--------------------

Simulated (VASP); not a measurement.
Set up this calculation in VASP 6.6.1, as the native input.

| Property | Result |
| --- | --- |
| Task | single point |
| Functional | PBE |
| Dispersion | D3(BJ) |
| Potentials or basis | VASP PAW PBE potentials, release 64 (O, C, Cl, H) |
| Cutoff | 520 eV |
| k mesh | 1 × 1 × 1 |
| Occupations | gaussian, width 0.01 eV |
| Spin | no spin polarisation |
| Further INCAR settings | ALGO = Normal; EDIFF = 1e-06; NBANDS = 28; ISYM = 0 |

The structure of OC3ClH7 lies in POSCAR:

--------------------

| Task item |
If a line appears above, it belongs in your answer, printed exactly.

| Answer section |
Simulated (VASP); not a measurement.
Set up this calculation in VASP 6.6.1, as the native input.

| Property | Result |
| --- | --- |
| Task | single point |
| Functional | PBE |
| Dispersion | D3(BJ) |
| Potentials or basis | VASP PAW PBE potentials, release 64 (O, C, Cl, H) |
| Cutoff | 520 eV |
| k mesh | 1 × 1 × 1 |
| Occupations | gaussian, width 0.01 eV |
| Spin | no spin polarisation |
| Further INCAR settings | ALGO = Normal; EDIFF = 1e-06; NBANDS = 28; ISYM = 0 |

The structure of OC3ClH7 lies in POSCAR:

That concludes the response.